▶ [ACTION ITEM]: What is needed is an exact copy of all the records below.

=== RECORDED DATA ===

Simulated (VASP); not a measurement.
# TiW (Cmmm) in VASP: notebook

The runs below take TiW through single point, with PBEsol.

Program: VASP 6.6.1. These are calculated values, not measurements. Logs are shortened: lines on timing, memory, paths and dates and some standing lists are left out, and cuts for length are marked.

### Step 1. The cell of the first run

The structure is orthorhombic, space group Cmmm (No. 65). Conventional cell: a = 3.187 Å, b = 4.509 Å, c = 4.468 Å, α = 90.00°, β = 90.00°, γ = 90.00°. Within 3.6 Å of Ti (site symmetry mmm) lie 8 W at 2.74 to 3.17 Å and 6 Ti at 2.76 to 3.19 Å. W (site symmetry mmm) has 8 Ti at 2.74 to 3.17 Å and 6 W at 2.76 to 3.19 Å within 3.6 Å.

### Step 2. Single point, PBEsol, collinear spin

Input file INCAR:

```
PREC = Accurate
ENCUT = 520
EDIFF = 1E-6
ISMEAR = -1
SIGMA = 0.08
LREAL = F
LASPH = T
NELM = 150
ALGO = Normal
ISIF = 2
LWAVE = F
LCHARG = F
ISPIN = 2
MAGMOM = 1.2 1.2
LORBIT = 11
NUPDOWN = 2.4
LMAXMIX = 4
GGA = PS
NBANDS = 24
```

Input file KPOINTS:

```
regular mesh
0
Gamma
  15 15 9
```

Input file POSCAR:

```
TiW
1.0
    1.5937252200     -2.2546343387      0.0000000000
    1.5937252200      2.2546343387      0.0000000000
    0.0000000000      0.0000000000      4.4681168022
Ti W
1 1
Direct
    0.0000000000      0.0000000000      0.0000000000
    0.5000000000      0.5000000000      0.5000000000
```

===

▶ [SOLUTION]:
Simulated (VASP); not a measurement.
# TiW (Cmmm) in VASP: notebook

The runs below take TiW through single point, with PBEsol.

Program: VASP 6.6.1. These are calculated values, not measurements. Logs are shortened: lines on timing, memory, paths and dates and some standing lists are left out, and cuts for length are marked.

### Step 1. The cell of the first run

The structure is orthorhombic, space group Cmmm (No. 65). Conventional cell: a = 3.187 Å, b = 4.509 Å, c = 4.468 Å, α = 90.00°, β = 90.00°, γ = 90.00°. Within 3.6 Å of Ti (site symmetry mmm) lie 8 W at 2.74 to 3.17 Å and 6 Ti at 2.76 to 3.19 Å. W (site symmetry mmm) has 8 Ti at 2.74 to 3.17 Å and 6 W at 2.76 to 3.19 Å within 3.6 Å.

### Step 2. Single point, PBEsol, collinear spin

Input file INCAR:

```
PREC = Accurate
ENCUT = 520
EDIFF = 1E-6
ISMEAR = -1
SIGMA = 0.08
LREAL = F
LASPH = T
NELM = 150
ALGO = Normal
ISIF = 2
LWAVE = F
LCHARG = F
ISPIN = 2
MAGMOM = 1.2 1.2
LORBIT = 11
NUPDOWN = 2.4
LMAXMIX = 4
GGA = PS
NBANDS = 24
```

Input file KPOINTS:

```
regular mesh
0
Gamma
  15 15 9
```

Input file POSCAR:

```
TiW
1.0
    1.5937252200     -2.2546343387      0.0000000000
    1.5937252200      2.2546343387      0.0000000000
    0.0000000000      0.0000000000      4.4681168022
Ti W
1 1
Direct
    0.0000000000      0.0000000000      0.0000000000
    0.5000000000      0.5000000000      0.5000000000
```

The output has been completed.